- [Brief]: Copy, word for word, the lines of the entries below between the one with "The run is spin-polarised;" and the one with "- Volume per atom = 14.77 Å³", inclusive, and leave out everything else.

- [Stored data]:
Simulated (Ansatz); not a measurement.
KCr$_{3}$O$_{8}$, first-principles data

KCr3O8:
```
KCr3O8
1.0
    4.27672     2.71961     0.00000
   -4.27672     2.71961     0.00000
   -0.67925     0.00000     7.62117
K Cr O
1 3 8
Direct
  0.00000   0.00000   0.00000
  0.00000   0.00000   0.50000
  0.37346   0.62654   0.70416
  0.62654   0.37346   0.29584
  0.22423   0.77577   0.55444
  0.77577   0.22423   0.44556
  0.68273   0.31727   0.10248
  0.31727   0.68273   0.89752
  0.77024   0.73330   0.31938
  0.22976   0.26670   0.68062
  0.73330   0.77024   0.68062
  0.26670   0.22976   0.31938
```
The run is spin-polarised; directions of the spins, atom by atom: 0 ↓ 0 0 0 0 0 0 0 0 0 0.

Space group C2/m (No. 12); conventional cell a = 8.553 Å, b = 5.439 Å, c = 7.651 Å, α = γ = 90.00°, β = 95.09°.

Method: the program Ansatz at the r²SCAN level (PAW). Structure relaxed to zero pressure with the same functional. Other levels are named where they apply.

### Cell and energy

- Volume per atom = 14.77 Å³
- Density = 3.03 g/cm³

- [Response]:
The run is spin-polarised; directions of the spins, atom by atom: 0 ↓ 0 0 0 0 0 0 0 0 0 0.

Space group C2/m (No. 12); conventional cell a = 8.553 Å, b = 5.439 Å, c = 7.651 Å, α = γ = 90.00°, β = 95.09°.

Method: the program Ansatz at the r²SCAN level (PAW). Structure relaxed to zero pressure with the same functional. Other levels are named where they apply.

### Cell and energy

- Volume per atom = 14.77 Å³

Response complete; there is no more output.